* [DATA FOR REVIEW]:
*** Begin section ***

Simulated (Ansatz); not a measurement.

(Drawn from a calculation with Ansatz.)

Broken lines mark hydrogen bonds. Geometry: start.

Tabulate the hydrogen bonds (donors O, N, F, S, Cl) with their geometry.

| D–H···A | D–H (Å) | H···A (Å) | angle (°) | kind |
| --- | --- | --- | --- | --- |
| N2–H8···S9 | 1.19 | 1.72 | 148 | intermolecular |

*** End section ***

* [WORK REQUEST]: An exact copy of all the material is what is needed.

* [RESULT]:
Simulated (Ansatz); not a measurement.

(Drawn from a calculation with Ansatz.)

Broken lines mark hydrogen bonds. Geometry: start.

Tabulate the hydrogen bonds (donors O, N, F, S, Cl) with their geometry.

| D–H···A | D–H (Å) | H···A (Å) | angle (°) | kind |
| --- | --- | --- | --- | --- |
| N2–H8···S9 | 1.19 | 1.72 | 148 | intermolecular |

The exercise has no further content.